Assigned task:
Write out exactly what each line says, starting with the first line below and ending on the one with "The density of".

Extracted data:
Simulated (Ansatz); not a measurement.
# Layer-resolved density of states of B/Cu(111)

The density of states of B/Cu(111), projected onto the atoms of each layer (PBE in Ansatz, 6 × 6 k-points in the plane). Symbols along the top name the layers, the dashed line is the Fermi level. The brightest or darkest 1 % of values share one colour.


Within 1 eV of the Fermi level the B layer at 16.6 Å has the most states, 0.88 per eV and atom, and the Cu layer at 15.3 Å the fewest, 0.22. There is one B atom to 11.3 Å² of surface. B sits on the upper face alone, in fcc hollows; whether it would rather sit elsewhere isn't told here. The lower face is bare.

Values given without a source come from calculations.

Exercise result:
Simulated (Ansatz); not a measurement.
# Layer-resolved density of states of B/Cu(111)

The density of states of B/Cu(111), projected onto the atoms of each layer (PBE in Ansatz, 6 × 6 k-points in the plane). Symbols along the top name the layers, the dashed line is the Fermi level. The brightest or darkest 1 % of values share one colour.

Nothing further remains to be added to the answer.